> [TASK ITEM]: The records that follow must all be duplicated exactly.

> [SUPPLIED DATA]:
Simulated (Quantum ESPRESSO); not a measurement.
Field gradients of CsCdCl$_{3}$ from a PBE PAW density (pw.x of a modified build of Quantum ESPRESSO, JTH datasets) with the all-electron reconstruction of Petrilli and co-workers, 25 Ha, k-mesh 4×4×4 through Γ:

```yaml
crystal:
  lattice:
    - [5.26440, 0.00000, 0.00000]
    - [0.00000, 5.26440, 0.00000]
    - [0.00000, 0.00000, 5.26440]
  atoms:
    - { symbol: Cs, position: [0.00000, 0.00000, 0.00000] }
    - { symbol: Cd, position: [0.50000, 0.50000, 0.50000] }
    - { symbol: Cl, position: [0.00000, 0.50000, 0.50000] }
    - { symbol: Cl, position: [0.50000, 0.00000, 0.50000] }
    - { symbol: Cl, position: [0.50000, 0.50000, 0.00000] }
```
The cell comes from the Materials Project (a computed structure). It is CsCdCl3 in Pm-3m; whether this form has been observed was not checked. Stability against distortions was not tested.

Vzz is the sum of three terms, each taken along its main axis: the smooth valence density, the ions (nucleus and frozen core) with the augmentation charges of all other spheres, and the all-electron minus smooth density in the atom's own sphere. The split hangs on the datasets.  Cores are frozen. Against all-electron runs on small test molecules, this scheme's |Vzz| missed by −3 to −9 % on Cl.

> [RESPONSE]:
Simulated (Quantum ESPRESSO); not a measurement.
Field gradients of CsCdCl$_{3}$ from a PBE PAW density (pw.x of a modified build of Quantum ESPRESSO, JTH datasets) with the all-electron reconstruction of Petrilli and co-workers, 25 Ha, k-mesh 4×4×4 through Γ:

```yaml
crystal:
  lattice:
    - [5.26440, 0.00000, 0.00000]
    - [0.00000, 5.26440, 0.00000]
    - [0.00000, 0.00000, 5.26440]
  atoms:
    - { symbol: Cs, position: [0.00000, 0.00000, 0.00000] }
    - { symbol: Cd, position: [0.50000, 0.50000, 0.50000] }
    - { symbol: Cl, position: [0.00000, 0.50000, 0.50000] }
    - { symbol: Cl, position: [0.50000, 0.00000, 0.50000] }
    - { symbol: Cl, position: [0.50000, 0.50000, 0.00000] }
```
The cell comes from the Materials Project (a computed structure). It is CsCdCl3 in Pm-3m; whether this form has been observed was not checked. Stability against distortions was not tested.

Vzz is the sum of three terms, each taken along its main axis: the smooth valence density, the ions (nucleus and frozen core) with the augmentation charges of all other spheres, and the all-electron minus smooth density in the atom's own sphere. The split hangs on the datasets.  Cores are frozen. Against all-electron runs on small test molecules, this scheme's |Vzz| missed by −3 to −9 % on Cl.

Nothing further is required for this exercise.